■ Provided material
========================================================================

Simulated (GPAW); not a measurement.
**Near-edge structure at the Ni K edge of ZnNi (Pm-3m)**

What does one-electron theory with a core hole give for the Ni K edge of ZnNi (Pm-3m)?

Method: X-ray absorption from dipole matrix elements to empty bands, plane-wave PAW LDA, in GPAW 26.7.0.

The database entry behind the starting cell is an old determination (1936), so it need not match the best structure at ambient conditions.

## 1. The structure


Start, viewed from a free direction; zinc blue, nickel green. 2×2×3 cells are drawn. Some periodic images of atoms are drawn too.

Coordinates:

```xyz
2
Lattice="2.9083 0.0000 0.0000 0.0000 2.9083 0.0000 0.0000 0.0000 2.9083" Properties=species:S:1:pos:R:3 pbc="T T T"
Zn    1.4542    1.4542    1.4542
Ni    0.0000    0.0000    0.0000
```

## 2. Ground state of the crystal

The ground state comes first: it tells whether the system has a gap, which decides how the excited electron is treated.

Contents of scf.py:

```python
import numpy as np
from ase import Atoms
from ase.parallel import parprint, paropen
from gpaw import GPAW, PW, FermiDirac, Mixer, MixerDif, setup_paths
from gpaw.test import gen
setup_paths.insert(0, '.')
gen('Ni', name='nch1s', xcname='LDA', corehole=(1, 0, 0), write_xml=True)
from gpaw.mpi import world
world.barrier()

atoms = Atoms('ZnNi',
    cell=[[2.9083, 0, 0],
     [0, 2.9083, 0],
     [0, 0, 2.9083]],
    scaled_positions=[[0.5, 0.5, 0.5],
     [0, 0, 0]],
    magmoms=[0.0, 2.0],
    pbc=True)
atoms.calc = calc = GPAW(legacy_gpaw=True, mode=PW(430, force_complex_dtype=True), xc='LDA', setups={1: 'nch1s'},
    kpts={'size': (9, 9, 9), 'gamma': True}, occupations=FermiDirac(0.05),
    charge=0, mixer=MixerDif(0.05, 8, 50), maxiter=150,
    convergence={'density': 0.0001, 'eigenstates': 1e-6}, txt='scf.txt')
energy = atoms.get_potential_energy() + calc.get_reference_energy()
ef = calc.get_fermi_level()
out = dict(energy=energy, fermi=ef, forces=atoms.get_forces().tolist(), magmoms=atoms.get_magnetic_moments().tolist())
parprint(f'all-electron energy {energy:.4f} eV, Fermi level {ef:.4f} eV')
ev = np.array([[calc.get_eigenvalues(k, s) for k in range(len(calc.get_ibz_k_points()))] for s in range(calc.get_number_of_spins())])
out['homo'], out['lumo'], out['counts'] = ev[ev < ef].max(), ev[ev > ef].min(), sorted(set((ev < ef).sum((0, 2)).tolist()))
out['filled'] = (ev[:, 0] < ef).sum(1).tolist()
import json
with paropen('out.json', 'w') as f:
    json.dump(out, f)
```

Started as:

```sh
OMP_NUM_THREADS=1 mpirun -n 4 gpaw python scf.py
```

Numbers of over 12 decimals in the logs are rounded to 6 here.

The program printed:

========================================================================

Each line from the top of the records down to the one with "Method: X-ray absorption" must be retyped exactly; include both ends and nothing else.

Simulated (GPAW); not a measurement.
**Near-edge structure at the Ni K edge of ZnNi (Pm-3m)**

What does one-electron theory with a core hole give for the Ni K edge of ZnNi (Pm-3m)?

Method: X-ray absorption from dipole matrix elements to empty bands, plane-wave PAW LDA, in GPAW 26.7.0.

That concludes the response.